Work item: Retype the records below exactly. Leave nothing out.

Dataset: Begin

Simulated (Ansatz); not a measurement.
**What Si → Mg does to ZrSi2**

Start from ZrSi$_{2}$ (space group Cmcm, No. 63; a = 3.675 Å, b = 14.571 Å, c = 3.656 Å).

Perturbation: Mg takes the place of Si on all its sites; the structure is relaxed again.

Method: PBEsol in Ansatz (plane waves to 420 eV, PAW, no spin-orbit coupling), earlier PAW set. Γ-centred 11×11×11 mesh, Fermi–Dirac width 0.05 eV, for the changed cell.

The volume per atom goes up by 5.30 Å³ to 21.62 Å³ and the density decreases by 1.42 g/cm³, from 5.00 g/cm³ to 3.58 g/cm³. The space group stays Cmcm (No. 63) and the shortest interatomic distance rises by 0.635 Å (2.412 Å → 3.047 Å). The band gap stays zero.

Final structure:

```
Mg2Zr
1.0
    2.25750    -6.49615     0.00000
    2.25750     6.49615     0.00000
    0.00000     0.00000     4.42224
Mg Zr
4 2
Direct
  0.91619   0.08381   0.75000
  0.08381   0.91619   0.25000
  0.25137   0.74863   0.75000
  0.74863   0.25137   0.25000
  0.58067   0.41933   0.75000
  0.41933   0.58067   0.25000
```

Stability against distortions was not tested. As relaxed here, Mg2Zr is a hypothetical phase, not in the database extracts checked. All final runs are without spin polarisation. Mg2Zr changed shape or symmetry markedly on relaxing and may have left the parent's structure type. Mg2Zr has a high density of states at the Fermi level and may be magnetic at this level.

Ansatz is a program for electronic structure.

Dataset: End

Response:
Simulated (Ansatz); not a measurement.
**What Si → Mg does to ZrSi2**

Start from ZrSi$_{2}$ (space group Cmcm, No. 63; a = 3.675 Å, b = 14.571 Å, c = 3.656 Å).

Perturbation: Mg takes the place of Si on all its sites; the structure is relaxed again.

Method: PBEsol in Ansatz (plane waves to 420 eV, PAW, no spin-orbit coupling), earlier PAW set. Γ-centred 11×11×11 mesh, Fermi–Dirac width 0.05 eV, for the changed cell.

The volume per atom goes up by 5.30 Å³ to 21.62 Å³ and the density decreases by 1.42 g/cm³, from 5.00 g/cm³ to 3.58 g/cm³. The space group stays Cmcm (No. 63) and the shortest interatomic distance rises by 0.635 Å (2.412 Å → 3.047 Å). The band gap stays zero.

Final structure:

```
Mg2Zr
1.0
    2.25750    -6.49615     0.00000
    2.25750     6.49615     0.00000
    0.00000     0.00000     4.42224
Mg Zr
4 2
Direct
  0.91619   0.08381   0.75000
  0.08381   0.91619   0.25000
  0.25137   0.74863   0.75000
  0.74863   0.25137   0.25000
  0.58067   0.41933   0.75000
  0.41933   0.58067   0.25000
```

Stability against distortions was not tested. As relaxed here, Mg2Zr is a hypothetical phase, not in the database extracts checked. All final runs are without spin polarisation. Mg2Zr changed shape or symmetry markedly on relaxing and may have left the parent's structure type. Mg2Zr has a high density of states at the Fermi level and may be magnetic at this level.

Ansatz is a program for electronic structure.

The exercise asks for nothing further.